BEGIN Data listing
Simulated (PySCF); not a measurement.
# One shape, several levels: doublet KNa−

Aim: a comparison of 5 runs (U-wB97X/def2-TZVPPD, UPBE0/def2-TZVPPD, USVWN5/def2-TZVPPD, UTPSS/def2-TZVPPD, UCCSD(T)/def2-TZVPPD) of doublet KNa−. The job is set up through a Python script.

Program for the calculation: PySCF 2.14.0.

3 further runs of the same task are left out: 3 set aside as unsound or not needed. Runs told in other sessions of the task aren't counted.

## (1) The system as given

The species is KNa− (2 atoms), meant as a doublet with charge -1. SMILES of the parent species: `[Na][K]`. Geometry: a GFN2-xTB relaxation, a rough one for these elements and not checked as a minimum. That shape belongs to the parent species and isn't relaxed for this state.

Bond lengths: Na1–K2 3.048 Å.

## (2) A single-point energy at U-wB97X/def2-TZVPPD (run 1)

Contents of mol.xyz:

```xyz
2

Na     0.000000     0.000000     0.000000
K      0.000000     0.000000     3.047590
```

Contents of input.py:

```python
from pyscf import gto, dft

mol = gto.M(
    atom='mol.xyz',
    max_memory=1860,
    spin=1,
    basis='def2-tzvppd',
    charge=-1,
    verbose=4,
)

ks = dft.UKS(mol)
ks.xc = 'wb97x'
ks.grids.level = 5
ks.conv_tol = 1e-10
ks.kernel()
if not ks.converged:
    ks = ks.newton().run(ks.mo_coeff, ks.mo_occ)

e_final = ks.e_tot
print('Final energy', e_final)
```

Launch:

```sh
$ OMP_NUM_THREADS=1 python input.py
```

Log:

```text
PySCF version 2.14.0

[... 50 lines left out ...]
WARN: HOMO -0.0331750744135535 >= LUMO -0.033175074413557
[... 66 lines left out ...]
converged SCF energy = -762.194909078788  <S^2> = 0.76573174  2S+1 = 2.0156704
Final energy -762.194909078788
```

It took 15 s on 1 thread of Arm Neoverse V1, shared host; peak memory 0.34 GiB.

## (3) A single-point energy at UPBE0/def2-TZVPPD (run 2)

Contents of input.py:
END Data listing

# [Exercise]
Give back the lines of the data exactly as they are written, from the first line through the line containing "## (1) The system as given".

# [Exercise solution]
Simulated (PySCF); not a measurement.
# One shape, several levels: doublet KNa−

Aim: a comparison of 5 runs (U-wB97X/def2-TZVPPD, UPBE0/def2-TZVPPD, USVWN5/def2-TZVPPD, UTPSS/def2-TZVPPD, UCCSD(T)/def2-TZVPPD) of doublet KNa−. The job is set up through a Python script.

Program for the calculation: PySCF 2.14.0.

3 further runs of the same task are left out: 3 set aside as unsound or not needed. Runs told in other sessions of the task aren't counted.

## (1) The system as given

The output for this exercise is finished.